→ Extracted material:
>>>

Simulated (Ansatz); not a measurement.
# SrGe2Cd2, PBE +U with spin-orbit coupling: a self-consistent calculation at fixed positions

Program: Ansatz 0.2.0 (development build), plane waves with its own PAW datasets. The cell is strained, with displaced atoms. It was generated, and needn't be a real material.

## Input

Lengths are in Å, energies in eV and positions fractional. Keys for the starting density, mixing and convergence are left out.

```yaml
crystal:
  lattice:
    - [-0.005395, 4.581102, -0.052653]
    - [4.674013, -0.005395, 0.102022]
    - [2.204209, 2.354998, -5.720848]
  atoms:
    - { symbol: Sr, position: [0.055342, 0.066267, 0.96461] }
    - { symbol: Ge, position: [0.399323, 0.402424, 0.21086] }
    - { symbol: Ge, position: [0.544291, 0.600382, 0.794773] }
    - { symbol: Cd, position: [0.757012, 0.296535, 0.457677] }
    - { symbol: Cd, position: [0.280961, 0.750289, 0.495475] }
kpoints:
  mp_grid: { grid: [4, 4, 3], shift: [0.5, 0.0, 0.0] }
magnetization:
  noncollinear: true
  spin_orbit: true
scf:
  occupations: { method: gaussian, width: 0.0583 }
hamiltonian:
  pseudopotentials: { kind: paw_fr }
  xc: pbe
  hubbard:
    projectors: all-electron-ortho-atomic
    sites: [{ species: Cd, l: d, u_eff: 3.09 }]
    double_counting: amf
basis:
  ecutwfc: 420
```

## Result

<<<

→ Task item:
What is needed is each line of the data, printed exactly.

→ Task result:
Simulated (Ansatz); not a measurement.
# SrGe2Cd2, PBE +U with spin-orbit coupling: a self-consistent calculation at fixed positions

Program: Ansatz 0.2.0 (development build), plane waves with its own PAW datasets. The cell is strained, with displaced atoms. It was generated, and needn't be a real material.

## Input

Lengths are in Å, energies in eV and positions fractional. Keys for the starting density, mixing and convergence are left out.

```yaml
crystal:
  lattice:
    - [-0.005395, 4.581102, -0.052653]
    - [4.674013, -0.005395, 0.102022]
    - [2.204209, 2.354998, -5.720848]
  atoms:
    - { symbol: Sr, position: [0.055342, 0.066267, 0.96461] }
    - { symbol: Ge, position: [0.399323, 0.402424, 0.21086] }
    - { symbol: Ge, position: [0.544291, 0.600382, 0.794773] }
    - { symbol: Cd, position: [0.757012, 0.296535, 0.457677] }
    - { symbol: Cd, position: [0.280961, 0.750289, 0.495475] }
kpoints:
  mp_grid: { grid: [4, 4, 3], shift: [0.5, 0.0, 0.0] }
magnetization:
  noncollinear: true
  spin_orbit: true
scf:
  occupations: { method: gaussian, width: 0.0583 }
hamiltonian:
  pseudopotentials: { kind: paw_fr }
  xc: pbe
  hubbard:
    projectors: all-electron-ortho-atomic
    sites: [{ species: Cd, l: d, u_eff: 3.09 }]
    double_counting: amf
basis:
  ecutwfc: 420
```

## Result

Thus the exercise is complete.